▶
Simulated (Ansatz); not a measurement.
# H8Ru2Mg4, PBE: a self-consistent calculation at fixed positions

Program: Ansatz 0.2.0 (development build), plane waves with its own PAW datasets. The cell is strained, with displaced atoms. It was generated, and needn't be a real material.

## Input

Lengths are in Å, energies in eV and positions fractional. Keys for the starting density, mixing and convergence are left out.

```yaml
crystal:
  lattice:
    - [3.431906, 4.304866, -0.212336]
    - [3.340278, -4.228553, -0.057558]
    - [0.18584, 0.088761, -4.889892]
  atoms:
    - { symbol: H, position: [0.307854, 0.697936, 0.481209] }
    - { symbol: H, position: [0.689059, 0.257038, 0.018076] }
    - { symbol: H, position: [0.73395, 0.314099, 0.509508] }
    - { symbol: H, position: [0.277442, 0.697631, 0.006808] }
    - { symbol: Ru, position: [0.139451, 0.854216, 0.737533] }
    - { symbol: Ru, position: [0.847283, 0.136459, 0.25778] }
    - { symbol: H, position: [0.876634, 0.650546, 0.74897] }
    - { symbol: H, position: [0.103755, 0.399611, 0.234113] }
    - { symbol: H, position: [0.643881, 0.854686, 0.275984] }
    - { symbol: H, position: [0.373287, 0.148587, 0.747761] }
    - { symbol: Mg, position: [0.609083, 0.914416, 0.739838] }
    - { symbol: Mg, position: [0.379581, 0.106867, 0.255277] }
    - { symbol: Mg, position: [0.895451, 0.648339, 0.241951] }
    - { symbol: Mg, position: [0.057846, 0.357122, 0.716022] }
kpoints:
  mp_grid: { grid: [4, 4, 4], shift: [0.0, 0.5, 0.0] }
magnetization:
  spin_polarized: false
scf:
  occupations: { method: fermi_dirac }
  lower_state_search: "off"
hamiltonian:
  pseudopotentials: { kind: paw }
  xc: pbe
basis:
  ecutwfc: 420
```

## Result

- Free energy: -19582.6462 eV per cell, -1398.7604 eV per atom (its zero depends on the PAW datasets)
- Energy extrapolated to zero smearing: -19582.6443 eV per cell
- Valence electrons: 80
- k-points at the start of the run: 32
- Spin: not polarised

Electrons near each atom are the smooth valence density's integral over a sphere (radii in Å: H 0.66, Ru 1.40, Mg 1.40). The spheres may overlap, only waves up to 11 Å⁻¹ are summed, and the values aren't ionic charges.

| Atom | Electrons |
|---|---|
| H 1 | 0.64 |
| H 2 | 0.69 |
◀

Starting with the first line of the records above, give back each line exactly until the line with "- Spin: not polarised" has been given as well.

◆ Exercise output:
Simulated (Ansatz); not a measurement.
# H8Ru2Mg4, PBE: a self-consistent calculation at fixed positions

Program: Ansatz 0.2.0 (development build), plane waves with its own PAW datasets. The cell is strained, with displaced atoms. It was generated, and needn't be a real material.

## Input

Lengths are in Å, energies in eV and positions fractional. Keys for the starting density, mixing and convergence are left out.

```yaml
crystal:
  lattice:
    - [3.431906, 4.304866, -0.212336]
    - [3.340278, -4.228553, -0.057558]
    - [0.18584, 0.088761, -4.889892]
  atoms:
    - { symbol: H, position: [0.307854, 0.697936, 0.481209] }
    - { symbol: H, position: [0.689059, 0.257038, 0.018076] }
    - { symbol: H, position: [0.73395, 0.314099, 0.509508] }
    - { symbol: H, position: [0.277442, 0.697631, 0.006808] }
    - { symbol: Ru, position: [0.139451, 0.854216, 0.737533] }
    - { symbol: Ru, position: [0.847283, 0.136459, 0.25778] }
    - { symbol: H, position: [0.876634, 0.650546, 0.74897] }
    - { symbol: H, position: [0.103755, 0.399611, 0.234113] }
    - { symbol: H, position: [0.643881, 0.854686, 0.275984] }
    - { symbol: H, position: [0.373287, 0.148587, 0.747761] }
    - { symbol: Mg, position: [0.609083, 0.914416, 0.739838] }
    - { symbol: Mg, position: [0.379581, 0.106867, 0.255277] }
    - { symbol: Mg, position: [0.895451, 0.648339, 0.241951] }
    - { symbol: Mg, position: [0.057846, 0.357122, 0.716022] }
kpoints:
  mp_grid: { grid: [4, 4, 4], shift: [0.0, 0.5, 0.0] }
magnetization:
  spin_polarized: false
scf:
  occupations: { method: fermi_dirac }
  lower_state_search: "off"
hamiltonian:
  pseudopotentials: { kind: paw }
  xc: pbe
basis:
  ecutwfc: 420
```

## Result

- Free energy: -19582.6462 eV per cell, -1398.7604 eV per atom (its zero depends on the PAW datasets)
- Energy extrapolated to zero smearing: -19582.6443 eV per cell
- Valence electrons: 80
- k-points at the start of the run: 32
- Spin: not polarised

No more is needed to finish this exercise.